- - - - -

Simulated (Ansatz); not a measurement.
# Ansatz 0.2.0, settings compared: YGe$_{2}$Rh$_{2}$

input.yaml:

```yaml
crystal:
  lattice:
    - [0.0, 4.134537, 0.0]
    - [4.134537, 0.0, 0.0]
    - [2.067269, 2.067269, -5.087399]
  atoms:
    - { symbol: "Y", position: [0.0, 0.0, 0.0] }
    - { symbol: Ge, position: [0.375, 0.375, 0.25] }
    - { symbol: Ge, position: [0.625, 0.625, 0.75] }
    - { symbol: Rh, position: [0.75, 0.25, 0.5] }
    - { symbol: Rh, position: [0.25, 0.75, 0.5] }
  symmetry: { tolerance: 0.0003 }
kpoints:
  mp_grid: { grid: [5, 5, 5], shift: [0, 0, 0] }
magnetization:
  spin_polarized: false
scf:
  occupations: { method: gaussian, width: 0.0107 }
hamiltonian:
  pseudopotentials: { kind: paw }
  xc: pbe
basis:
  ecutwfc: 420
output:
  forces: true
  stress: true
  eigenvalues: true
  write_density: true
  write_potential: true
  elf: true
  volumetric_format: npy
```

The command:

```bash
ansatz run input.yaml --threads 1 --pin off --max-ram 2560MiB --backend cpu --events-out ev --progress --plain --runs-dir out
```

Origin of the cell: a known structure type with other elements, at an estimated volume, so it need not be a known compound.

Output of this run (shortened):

- - - - -

• [ASSIGNMENT]: Set down the lines of the listing above verbatim, first line through the line containing "Origin of the", inclusive; add no other lines.

• [ANSWER AREA]:
Simulated (Ansatz); not a measurement.
# Ansatz 0.2.0, settings compared: YGe$_{2}$Rh$_{2}$

input.yaml:

```yaml
crystal:
  lattice:
    - [0.0, 4.134537, 0.0]
    - [4.134537, 0.0, 0.0]
    - [2.067269, 2.067269, -5.087399]
  atoms:
    - { symbol: "Y", position: [0.0, 0.0, 0.0] }
    - { symbol: Ge, position: [0.375, 0.375, 0.25] }
    - { symbol: Ge, position: [0.625, 0.625, 0.75] }
    - { symbol: Rh, position: [0.75, 0.25, 0.5] }
    - { symbol: Rh, position: [0.25, 0.75, 0.5] }
  symmetry: { tolerance: 0.0003 }
kpoints:
  mp_grid: { grid: [5, 5, 5], shift: [0, 0, 0] }
magnetization:
  spin_polarized: false
scf:
  occupations: { method: gaussian, width: 0.0107 }
hamiltonian:
  pseudopotentials: { kind: paw }
  xc: pbe
basis:
  ecutwfc: 420
output:
  forces: true
  stress: true
  eigenvalues: true
  write_density: true
  write_potential: true
  elf: true
  volumetric_format: npy
```

The command:

```bash
ansatz run input.yaml --threads 1 --pin off --max-ram 2560MiB --backend cpu --events-out ev --progress --plain --runs-dir out
```

Origin of the cell: a known structure type with other elements, at an estimated volume, so it need not be a known compound.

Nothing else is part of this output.